*REQUIRED ACTION*.
Every entry must come back exactly as it was written.

..........

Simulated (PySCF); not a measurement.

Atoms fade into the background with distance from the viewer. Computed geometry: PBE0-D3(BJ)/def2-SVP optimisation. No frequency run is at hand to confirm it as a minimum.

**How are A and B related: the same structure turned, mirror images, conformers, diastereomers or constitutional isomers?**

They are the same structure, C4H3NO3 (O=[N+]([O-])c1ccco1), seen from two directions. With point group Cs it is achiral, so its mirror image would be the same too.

..........

*EXERCISE OUTPUT*.
Simulated (PySCF); not a measurement.

Atoms fade into the background with distance from the viewer. Computed geometry: PBE0-D3(BJ)/def2-SVP optimisation. No frequency run is at hand to confirm it as a minimum.

**How are A and B related: the same structure turned, mirror images, conformers, diastereomers or constitutional isomers?**

They are the same structure, C4H3NO3 (O=[N+]([O-])c1ccco1), seen from two directions. With point group Cs it is achiral, so its mirror image would be the same too.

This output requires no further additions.